As soon as the line containing "Aim: a comparison" appears in the material below, start returning lines exactly, and end with the line containing "Bond lengths: C1–F2".

• SOURCE DATA
>>>>>

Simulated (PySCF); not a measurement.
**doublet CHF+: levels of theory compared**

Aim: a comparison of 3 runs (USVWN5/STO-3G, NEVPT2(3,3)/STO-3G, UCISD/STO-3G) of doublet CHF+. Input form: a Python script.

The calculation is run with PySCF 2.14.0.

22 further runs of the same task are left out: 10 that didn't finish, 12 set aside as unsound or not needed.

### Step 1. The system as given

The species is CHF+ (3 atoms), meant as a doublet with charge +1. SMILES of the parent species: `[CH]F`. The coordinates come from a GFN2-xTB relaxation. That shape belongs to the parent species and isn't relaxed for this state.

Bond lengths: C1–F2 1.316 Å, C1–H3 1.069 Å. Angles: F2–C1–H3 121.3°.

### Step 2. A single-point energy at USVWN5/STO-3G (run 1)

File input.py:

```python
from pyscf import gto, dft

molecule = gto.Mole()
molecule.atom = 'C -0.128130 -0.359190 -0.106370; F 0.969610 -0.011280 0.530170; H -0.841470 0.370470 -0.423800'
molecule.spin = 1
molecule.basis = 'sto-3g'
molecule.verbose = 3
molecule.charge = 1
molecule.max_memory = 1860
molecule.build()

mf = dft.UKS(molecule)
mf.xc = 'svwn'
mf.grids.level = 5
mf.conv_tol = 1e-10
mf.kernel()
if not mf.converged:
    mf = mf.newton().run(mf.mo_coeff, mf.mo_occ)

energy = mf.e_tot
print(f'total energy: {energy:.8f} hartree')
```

<<<<<

• YOUR RESPONSE
Aim: a comparison of 3 runs (USVWN5/STO-3G, NEVPT2(3,3)/STO-3G, UCISD/STO-3G) of doublet CHF+. Input form: a Python script.

The calculation is run with PySCF 2.14.0.

22 further runs of the same task are left out: 10 that didn't finish, 12 set aside as unsound or not needed.

### Step 1. The system as given

The species is CHF+ (3 atoms), meant as a doublet with charge +1. SMILES of the parent species: `[CH]F`. The coordinates come from a GFN2-xTB relaxation. That shape belongs to the parent species and isn't relaxed for this state.

Bond lengths: C1–F2 1.316 Å, C1–H3 1.069 Å. Angles: F2–C1–H3 121.3°.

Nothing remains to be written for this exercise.